> Activity: Please return each record below exactly, with nothing left out.

Start of Data to examine

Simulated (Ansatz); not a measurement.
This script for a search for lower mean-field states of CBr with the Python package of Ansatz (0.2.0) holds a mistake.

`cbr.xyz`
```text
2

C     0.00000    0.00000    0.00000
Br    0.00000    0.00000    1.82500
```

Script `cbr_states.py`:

End of Data to examine

> Response:
Simulated (Ansatz); not a measurement.
This script for a search for lower mean-field states of CBr with the Python package of Ansatz (0.2.0) holds a mistake.

`cbr.xyz`
```text
2

C     0.00000    0.00000    0.00000
Br    0.00000    0.00000    1.82500
```

Script `cbr_states.py`:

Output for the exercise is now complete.